■ **WORK REQUEST**: From the line below that contains "Aim: the single point of LiSb3 with PBE." to the line that contains "## 1. The cell of the first run", repeat every line exactly, both ends included, and nothing else.

■ **RAW DATA**:
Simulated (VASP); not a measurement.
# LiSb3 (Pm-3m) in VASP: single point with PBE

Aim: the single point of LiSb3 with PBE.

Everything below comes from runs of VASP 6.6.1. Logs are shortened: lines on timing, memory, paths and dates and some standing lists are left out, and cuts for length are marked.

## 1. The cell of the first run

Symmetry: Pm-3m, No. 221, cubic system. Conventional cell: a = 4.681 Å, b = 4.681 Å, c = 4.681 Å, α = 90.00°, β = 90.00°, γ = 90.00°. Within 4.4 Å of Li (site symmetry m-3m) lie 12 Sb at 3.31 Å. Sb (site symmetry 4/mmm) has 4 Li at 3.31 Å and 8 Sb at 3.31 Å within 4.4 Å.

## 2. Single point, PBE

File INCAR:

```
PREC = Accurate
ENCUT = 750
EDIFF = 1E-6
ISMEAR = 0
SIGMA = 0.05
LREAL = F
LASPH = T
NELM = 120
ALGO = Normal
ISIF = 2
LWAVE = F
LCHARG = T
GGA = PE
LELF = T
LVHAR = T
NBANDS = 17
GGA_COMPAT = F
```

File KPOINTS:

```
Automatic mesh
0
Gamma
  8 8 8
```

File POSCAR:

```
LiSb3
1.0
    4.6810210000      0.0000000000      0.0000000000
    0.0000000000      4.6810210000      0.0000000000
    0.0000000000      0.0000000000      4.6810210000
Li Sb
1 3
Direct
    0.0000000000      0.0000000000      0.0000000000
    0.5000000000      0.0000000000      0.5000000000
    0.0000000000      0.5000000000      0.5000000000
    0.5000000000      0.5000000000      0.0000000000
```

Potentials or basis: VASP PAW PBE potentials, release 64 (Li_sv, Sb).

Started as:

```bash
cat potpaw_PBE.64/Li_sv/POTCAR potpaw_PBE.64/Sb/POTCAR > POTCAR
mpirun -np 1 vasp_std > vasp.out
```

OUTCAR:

■ **TASK OUTPUT**:
Aim: the single point of LiSb3 with PBE.

Everything below comes from runs of VASP 6.6.1. Logs are shortened: lines on timing, memory, paths and dates and some standing lists are left out, and cuts for length are marked.

## 1. The cell of the first run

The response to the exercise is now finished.